START MATERIAL SUPPLIED

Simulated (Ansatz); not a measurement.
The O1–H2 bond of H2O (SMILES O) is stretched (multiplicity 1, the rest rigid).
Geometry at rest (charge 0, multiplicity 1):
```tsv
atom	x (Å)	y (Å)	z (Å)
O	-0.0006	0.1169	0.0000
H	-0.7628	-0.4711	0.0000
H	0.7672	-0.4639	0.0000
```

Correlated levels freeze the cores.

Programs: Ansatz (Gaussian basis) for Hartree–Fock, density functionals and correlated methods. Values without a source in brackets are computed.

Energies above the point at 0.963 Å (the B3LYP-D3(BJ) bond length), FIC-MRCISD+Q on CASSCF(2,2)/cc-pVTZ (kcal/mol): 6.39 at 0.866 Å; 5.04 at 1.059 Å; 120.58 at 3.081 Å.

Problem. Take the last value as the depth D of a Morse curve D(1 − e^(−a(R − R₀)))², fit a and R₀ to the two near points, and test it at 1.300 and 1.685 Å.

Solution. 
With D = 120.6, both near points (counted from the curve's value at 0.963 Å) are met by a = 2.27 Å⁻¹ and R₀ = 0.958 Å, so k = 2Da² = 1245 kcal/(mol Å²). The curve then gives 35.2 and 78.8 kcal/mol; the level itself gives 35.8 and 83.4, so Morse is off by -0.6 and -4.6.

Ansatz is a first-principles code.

END MATERIAL SUPPLIED

> [WORK INSTRUCTION]:
After reading through the records, retype all of them exactly.

> [EXERCISE RESPONSE]:
Simulated (Ansatz); not a measurement.
The O1–H2 bond of H2O (SMILES O) is stretched (multiplicity 1, the rest rigid).
Geometry at rest (charge 0, multiplicity 1):
```tsv
atom	x (Å)	y (Å)	z (Å)
O	-0.0006	0.1169	0.0000
H	-0.7628	-0.4711	0.0000
H	0.7672	-0.4639	0.0000
```

Correlated levels freeze the cores.

Programs: Ansatz (Gaussian basis) for Hartree–Fock, density functionals and correlated methods. Values without a source in brackets are computed.

Energies above the point at 0.963 Å (the B3LYP-D3(BJ) bond length), FIC-MRCISD+Q on CASSCF(2,2)/cc-pVTZ (kcal/mol): 6.39 at 0.866 Å; 5.04 at 1.059 Å; 120.58 at 3.081 Å.

Problem. Take the last value as the depth D of a Morse curve D(1 − e^(−a(R − R₀)))², fit a and R₀ to the two near points, and test it at 1.300 and 1.685 Å.

Solution. 
With D = 120.6, both near points (counted from the curve's value at 0.963 Å) are met by a = 2.27 Å⁻¹ and R₀ = 0.958 Å, so k = 2Da² = 1245 kcal/(mol Å²). The curve then gives 35.2 and 78.8 kcal/mol; the level itself gives 35.8 and 83.4, so Morse is off by -0.6 and -4.6.

Ansatz is a first-principles code.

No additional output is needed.